◆ **Work instruction**: Extract the lines from the first line of the records below through the line containing "OSZICAR of a", inclusive, and reproduce them exactly as written.

=====
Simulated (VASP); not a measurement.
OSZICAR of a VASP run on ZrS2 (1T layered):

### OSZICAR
=====

◆ **Worked solution**:
Simulated (VASP); not a measurement.
OSZICAR of a VASP run on ZrS2 (1T layered):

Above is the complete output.